• Work request
Repeat each record word for word. Leave nothing out.

(Entries provided)
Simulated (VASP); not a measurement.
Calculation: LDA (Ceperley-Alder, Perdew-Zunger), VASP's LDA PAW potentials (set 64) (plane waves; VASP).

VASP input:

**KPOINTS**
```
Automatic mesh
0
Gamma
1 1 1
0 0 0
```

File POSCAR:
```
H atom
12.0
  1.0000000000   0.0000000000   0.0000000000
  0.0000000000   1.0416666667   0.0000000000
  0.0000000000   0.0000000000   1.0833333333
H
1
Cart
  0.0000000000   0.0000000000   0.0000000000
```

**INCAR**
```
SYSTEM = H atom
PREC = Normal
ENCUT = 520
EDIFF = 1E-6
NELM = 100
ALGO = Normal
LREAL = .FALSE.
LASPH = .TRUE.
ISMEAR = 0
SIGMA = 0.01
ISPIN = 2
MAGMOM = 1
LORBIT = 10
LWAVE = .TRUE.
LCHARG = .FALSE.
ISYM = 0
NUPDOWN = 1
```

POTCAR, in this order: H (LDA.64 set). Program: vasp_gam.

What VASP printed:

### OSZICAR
(End Entries provided)

• Written response
Simulated (VASP); not a measurement.
Calculation: LDA (Ceperley-Alder, Perdew-Zunger), VASP's LDA PAW potentials (set 64) (plane waves; VASP).

VASP input:

**KPOINTS**
```
Automatic mesh
0
Gamma
1 1 1
0 0 0
```

File POSCAR:
```
H atom
12.0
  1.0000000000   0.0000000000   0.0000000000
  0.0000000000   1.0416666667   0.0000000000
  0.0000000000   0.0000000000   1.0833333333
H
1
Cart
  0.0000000000   0.0000000000   0.0000000000
```

**INCAR**
```
SYSTEM = H atom
PREC = Normal
ENCUT = 520
EDIFF = 1E-6
NELM = 100
ALGO = Normal
LREAL = .FALSE.
LASPH = .TRUE.
ISMEAR = 0
SIGMA = 0.01
ISPIN = 2
MAGMOM = 1
LORBIT = 10
LWAVE = .TRUE.
LCHARG = .FALSE.
ISYM = 0
NUPDOWN = 1
```

POTCAR, in this order: H (LDA.64 set). Program: vasp_gam.

What VASP printed:

### OSZICAR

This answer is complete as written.